_Required action_
Repeat, line for line, the entries below from the first line to the line containing "Material: MgAu₃, density", counting both ends.

━━━━━━━━
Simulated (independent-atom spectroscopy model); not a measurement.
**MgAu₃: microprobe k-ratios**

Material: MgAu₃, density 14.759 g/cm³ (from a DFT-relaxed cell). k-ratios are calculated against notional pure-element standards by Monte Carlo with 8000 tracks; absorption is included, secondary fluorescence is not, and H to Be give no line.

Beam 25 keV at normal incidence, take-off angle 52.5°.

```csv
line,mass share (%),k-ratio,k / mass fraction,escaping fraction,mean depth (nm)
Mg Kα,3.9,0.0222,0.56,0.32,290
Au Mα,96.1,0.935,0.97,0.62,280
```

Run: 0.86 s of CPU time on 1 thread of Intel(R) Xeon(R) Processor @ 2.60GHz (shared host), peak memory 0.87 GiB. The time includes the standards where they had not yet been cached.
━━━━━━━━

_Answer space_
Simulated (independent-atom spectroscopy model); not a measurement.
**MgAu₃: microprobe k-ratios**

Material: MgAu₃, density 14.759 g/cm³ (from a DFT-relaxed cell). k-ratios are calculated against notional pure-element standards by Monte Carlo with 8000 tracks; absorption is included, secondary fluorescence is not, and H to Be give no line.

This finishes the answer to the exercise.